===

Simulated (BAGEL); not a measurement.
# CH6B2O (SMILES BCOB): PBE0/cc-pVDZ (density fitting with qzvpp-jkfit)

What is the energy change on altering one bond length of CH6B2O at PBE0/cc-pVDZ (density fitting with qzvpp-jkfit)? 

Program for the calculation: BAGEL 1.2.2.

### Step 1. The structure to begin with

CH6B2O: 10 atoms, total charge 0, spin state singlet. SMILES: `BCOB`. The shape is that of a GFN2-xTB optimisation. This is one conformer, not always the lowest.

===

Exactly those lines that run from the start of the listing to the line containing "### Step 1. The structure to begin with" should be output, and no others.

Simulated (BAGEL); not a measurement.
# CH6B2O (SMILES BCOB): PBE0/cc-pVDZ (density fitting with qzvpp-jkfit)

What is the energy change on altering one bond length of CH6B2O at PBE0/cc-pVDZ (density fitting with qzvpp-jkfit)? 

Program for the calculation: BAGEL 1.2.2.

### Step 1. The structure to begin with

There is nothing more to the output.